==========

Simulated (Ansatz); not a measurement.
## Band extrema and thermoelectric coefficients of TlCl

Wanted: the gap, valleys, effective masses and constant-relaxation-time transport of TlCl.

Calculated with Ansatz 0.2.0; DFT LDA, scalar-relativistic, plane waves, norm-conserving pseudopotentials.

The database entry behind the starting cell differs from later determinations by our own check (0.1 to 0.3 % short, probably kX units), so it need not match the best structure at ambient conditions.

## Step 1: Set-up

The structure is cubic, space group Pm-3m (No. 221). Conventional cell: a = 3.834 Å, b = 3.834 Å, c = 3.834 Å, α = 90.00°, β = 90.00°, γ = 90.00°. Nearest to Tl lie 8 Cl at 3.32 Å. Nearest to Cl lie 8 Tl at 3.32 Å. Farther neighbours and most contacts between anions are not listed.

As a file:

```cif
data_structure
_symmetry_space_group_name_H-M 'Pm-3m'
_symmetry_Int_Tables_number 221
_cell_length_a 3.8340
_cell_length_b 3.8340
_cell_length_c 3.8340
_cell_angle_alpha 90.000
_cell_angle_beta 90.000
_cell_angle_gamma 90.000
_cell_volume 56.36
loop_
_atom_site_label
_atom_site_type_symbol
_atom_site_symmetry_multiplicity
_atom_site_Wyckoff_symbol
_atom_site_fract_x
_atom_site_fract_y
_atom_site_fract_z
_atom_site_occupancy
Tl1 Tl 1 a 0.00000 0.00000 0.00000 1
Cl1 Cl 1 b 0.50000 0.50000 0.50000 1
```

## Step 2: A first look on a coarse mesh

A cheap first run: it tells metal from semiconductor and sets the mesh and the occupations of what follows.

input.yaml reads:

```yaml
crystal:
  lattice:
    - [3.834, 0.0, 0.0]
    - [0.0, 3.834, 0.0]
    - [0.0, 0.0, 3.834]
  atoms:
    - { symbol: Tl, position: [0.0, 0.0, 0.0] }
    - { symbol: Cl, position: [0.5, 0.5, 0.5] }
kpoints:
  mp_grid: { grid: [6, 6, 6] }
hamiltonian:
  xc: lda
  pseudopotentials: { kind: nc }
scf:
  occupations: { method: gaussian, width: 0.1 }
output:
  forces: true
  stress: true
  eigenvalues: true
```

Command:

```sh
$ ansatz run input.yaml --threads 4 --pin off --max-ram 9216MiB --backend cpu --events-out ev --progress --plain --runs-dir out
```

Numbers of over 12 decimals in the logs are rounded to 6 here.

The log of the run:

==========

## WORK TASK
I'd like an exact copy of the lines above, from the very first one through the line that contains "Wanted: the gap, valleys, effective", with nothing else added.

## RESULT
Simulated (Ansatz); not a measurement.
## Band extrema and thermoelectric coefficients of TlCl

Wanted: the gap, valleys, effective masses and constant-relaxation-time transport of TlCl.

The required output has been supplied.